'''
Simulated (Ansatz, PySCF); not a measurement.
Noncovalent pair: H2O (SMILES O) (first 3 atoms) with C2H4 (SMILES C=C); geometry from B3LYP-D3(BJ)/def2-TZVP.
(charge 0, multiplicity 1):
'''

Each entry above must be printed exactly as written.

*EXERCISE RESPONSE*:
Simulated (Ansatz, PySCF); not a measurement.
Noncovalent pair: H2O (SMILES O) (first 3 atoms) with C2H4 (SMILES C=C); geometry from B3LYP-D3(BJ)/def2-TZVP.
(charge 0, multiplicity 1):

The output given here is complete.